| Data supplied |
..........

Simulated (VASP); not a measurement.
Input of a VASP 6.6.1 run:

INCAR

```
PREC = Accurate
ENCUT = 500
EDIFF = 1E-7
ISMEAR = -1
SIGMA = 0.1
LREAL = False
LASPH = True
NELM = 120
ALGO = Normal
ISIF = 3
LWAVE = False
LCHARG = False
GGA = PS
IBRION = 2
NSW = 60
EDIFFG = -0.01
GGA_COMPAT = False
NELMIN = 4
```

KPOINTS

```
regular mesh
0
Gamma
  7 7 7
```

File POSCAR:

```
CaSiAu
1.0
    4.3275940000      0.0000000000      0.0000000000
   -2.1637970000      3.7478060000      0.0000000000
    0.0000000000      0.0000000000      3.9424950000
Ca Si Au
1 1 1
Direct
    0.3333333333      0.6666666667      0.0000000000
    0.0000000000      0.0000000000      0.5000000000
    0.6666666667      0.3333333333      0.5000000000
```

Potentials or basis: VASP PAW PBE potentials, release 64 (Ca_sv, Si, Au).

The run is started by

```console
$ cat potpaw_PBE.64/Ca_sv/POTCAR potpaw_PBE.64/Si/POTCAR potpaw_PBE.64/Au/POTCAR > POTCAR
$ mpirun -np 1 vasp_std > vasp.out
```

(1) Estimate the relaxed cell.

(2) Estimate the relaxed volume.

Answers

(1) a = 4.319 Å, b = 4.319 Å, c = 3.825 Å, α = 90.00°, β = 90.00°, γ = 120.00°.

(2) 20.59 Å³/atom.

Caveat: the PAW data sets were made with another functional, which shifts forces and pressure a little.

..........

Every line from the start of the material above through the line that contains "(2) Estimate the relaxed volume." must be written out exactly, with both ends included.

| Written response |
Simulated (VASP); not a measurement.
Input of a VASP 6.6.1 run:

INCAR

```
PREC = Accurate
ENCUT = 500
EDIFF = 1E-7
ISMEAR = -1
SIGMA = 0.1
LREAL = False
LASPH = True
NELM = 120
ALGO = Normal
ISIF = 3
LWAVE = False
LCHARG = False
GGA = PS
IBRION = 2
NSW = 60
EDIFFG = -0.01
GGA_COMPAT = False
NELMIN = 4
```

KPOINTS

```
regular mesh
0
Gamma
  7 7 7
```

File POSCAR:

```
CaSiAu
1.0
    4.3275940000      0.0000000000      0.0000000000
   -2.1637970000      3.7478060000      0.0000000000
    0.0000000000      0.0000000000      3.9424950000
Ca Si Au
1 1 1
Direct
    0.3333333333      0.6666666667      0.0000000000
    0.0000000000      0.0000000000      0.5000000000
    0.6666666667      0.3333333333      0.5000000000
```

Potentials or basis: VASP PAW PBE potentials, release 64 (Ca_sv, Si, Au).

The run is started by

```console
$ cat potpaw_PBE.64/Ca_sv/POTCAR potpaw_PBE.64/Si/POTCAR potpaw_PBE.64/Au/POTCAR > POTCAR
$ mpirun -np 1 vasp_std > vasp.out
```

(1) Estimate the relaxed cell.

(2) Estimate the relaxed volume.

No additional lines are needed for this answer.